- **Dataset entries**:
# # # # #

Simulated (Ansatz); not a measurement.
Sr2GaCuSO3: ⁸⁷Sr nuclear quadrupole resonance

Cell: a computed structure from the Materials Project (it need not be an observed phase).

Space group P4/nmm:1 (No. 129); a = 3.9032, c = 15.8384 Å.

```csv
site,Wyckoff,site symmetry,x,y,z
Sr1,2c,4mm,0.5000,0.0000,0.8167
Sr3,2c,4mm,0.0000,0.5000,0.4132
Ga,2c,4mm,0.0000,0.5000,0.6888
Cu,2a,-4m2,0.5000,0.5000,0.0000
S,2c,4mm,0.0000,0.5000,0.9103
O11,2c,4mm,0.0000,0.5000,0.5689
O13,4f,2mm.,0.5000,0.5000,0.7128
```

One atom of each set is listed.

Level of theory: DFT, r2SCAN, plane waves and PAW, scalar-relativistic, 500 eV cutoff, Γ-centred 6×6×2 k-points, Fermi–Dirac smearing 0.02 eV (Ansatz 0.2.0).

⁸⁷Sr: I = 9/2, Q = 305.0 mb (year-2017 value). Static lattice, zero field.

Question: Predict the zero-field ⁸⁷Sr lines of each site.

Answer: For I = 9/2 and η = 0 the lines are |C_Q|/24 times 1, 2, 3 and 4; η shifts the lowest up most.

# # # # #

- **Exercise**: Up to and including the line with "One atom of each set is listed.", please return the records exactly, beginning from their first line.

- **Written answer**:
Simulated (Ansatz); not a measurement.
Sr2GaCuSO3: ⁸⁷Sr nuclear quadrupole resonance

Cell: a computed structure from the Materials Project (it need not be an observed phase).

Space group P4/nmm:1 (No. 129); a = 3.9032, c = 15.8384 Å.

```csv
site,Wyckoff,site symmetry,x,y,z
Sr1,2c,4mm,0.5000,0.0000,0.8167
Sr3,2c,4mm,0.0000,0.5000,0.4132
Ga,2c,4mm,0.0000,0.5000,0.6888
Cu,2a,-4m2,0.5000,0.5000,0.0000
S,2c,4mm,0.0000,0.5000,0.9103
O11,2c,4mm,0.0000,0.5000,0.5689
O13,4f,2mm.,0.5000,0.5000,0.7128
```

One atom of each set is listed.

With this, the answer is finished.